TASK ITEM. Exactly as they stand, the data below are to be printed again.

GIVEN ENTRIES.
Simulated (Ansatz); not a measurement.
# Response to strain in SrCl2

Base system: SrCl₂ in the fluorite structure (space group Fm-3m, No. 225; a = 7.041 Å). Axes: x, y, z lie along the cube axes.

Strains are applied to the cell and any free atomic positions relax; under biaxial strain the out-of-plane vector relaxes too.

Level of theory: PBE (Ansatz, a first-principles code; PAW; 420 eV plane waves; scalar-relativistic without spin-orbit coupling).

TASK OUTPUT.
Simulated (Ansatz); not a measurement.
# Response to strain in SrCl2

Base system: SrCl₂ in the fluorite structure (space group Fm-3m, No. 225; a = 7.041 Å). Axes: x, y, z lie along the cube axes.

Strains are applied to the cell and any free atomic positions relax; under biaxial strain the out-of-plane vector relaxes too.

Level of theory: PBE (Ansatz, a first-principles code; PAW; 420 eV plane waves; scalar-relativistic without spin-orbit coupling).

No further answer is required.